The data that follows should be copied out exactly.

◆ Material provided ◆
Start of Block

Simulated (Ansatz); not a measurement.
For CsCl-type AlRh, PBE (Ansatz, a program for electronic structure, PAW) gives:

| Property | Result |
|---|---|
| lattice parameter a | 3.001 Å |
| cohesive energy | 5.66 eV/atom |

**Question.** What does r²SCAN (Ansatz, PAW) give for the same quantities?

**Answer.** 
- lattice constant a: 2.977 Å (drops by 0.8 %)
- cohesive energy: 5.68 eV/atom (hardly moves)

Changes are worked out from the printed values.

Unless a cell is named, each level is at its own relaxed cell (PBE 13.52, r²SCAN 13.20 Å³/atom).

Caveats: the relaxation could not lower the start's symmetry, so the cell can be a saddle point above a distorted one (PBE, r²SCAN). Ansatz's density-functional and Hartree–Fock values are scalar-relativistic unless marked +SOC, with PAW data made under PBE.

End of Block

◆ Your response ◆
Simulated (Ansatz); not a measurement.
For CsCl-type AlRh, PBE (Ansatz, a program for electronic structure, PAW) gives:

| Property | Result |
|---|---|
| lattice parameter a | 3.001 Å |
| cohesive energy | 5.66 eV/atom |

**Question.** What does r²SCAN (Ansatz, PAW) give for the same quantities?

**Answer.** 
- lattice constant a: 2.977 Å (drops by 0.8 %)
- cohesive energy: 5.68 eV/atom (hardly moves)

Changes are worked out from the printed values.

Unless a cell is named, each level is at its own relaxed cell (PBE 13.52, r²SCAN 13.20 Å³/atom).

Caveats: the relaxation could not lower the start's symmetry, so the cell can be a saddle point above a distorted one (PBE, r²SCAN). Ansatz's density-functional and Hartree–Fock values are scalar-relativistic unless marked +SOC, with PAW data made under PBE.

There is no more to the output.